::::::::::

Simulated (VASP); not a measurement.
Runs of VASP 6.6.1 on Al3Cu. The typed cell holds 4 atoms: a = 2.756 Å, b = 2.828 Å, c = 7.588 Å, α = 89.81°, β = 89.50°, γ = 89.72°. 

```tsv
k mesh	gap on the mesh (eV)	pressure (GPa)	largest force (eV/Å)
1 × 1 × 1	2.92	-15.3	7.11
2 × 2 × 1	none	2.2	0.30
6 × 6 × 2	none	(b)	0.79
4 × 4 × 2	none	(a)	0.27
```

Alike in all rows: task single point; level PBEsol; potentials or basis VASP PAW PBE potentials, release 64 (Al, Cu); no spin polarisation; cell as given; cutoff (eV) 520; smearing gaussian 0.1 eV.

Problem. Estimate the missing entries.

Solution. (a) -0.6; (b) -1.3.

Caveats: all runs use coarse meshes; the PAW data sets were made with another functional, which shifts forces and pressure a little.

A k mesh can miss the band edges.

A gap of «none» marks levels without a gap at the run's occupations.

::::::::::

[EXERCISE] Please return the lines above exactly, from the first one down to the line with "A k mesh can miss the band edges.", and stop after that line.

[TASK OUTPUT]
Simulated (VASP); not a measurement.
Runs of VASP 6.6.1 on Al3Cu. The typed cell holds 4 atoms: a = 2.756 Å, b = 2.828 Å, c = 7.588 Å, α = 89.81°, β = 89.50°, γ = 89.72°. 

```tsv
k mesh	gap on the mesh (eV)	pressure (GPa)	largest force (eV/Å)
1 × 1 × 1	2.92	-15.3	7.11
2 × 2 × 1	none	2.2	0.30
6 × 6 × 2	none	(b)	0.79
4 × 4 × 2	none	(a)	0.27
```

Alike in all rows: task single point; level PBEsol; potentials or basis VASP PAW PBE potentials, release 64 (Al, Cu); no spin polarisation; cell as given; cutoff (eV) 520; smearing gaussian 0.1 eV.

Problem. Estimate the missing entries.

Solution. (a) -0.6; (b) -1.3.

Caveats: all runs use coarse meshes; the PAW data sets were made with another functional, which shifts forces and pressure a little.

A k mesh can miss the band edges.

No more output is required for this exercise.